>>>

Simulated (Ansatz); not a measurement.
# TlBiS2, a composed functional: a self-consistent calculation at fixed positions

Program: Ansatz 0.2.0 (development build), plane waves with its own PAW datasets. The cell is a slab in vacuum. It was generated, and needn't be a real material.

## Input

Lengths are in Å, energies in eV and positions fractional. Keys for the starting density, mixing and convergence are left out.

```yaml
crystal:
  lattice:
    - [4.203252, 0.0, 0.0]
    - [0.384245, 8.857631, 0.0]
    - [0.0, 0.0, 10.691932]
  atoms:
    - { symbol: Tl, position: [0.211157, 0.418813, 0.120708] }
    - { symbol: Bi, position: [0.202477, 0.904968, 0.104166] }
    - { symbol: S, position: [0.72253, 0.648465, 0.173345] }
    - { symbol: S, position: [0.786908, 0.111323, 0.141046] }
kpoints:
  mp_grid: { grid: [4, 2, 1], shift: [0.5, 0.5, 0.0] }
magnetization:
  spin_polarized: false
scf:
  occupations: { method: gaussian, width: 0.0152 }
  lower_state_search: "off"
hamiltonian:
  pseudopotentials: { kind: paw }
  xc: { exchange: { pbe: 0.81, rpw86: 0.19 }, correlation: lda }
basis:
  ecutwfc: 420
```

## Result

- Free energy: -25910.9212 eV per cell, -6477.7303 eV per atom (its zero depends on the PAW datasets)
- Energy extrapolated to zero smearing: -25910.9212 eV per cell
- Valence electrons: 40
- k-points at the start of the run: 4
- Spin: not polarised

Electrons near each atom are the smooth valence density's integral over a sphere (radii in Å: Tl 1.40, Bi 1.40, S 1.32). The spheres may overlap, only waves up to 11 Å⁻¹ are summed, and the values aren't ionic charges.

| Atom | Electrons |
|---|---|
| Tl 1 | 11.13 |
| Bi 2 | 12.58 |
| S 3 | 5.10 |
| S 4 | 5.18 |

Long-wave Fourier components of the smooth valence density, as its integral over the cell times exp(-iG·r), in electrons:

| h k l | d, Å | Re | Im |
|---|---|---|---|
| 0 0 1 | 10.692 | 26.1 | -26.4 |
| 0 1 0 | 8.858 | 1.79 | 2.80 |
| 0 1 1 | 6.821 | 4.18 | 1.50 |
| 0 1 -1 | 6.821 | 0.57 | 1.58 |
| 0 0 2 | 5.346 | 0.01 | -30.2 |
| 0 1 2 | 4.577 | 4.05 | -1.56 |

<<<

Requirement: Beginning at the line with "26.1 | -26.4 |" and ending at the line with "0.01 | -30.2 |", reproduce each line of the data above exactly, and add no other lines.

Answer section:
| 0 0 1 | 10.692 | 26.1 | -26.4 |
| 0 1 0 | 8.858 | 1.79 | 2.80 |
| 0 1 1 | 6.821 | 4.18 | 1.50 |
| 0 1 -1 | 6.821 | 0.57 | 1.58 |
| 0 0 2 | 5.346 | 0.01 | -30.2 |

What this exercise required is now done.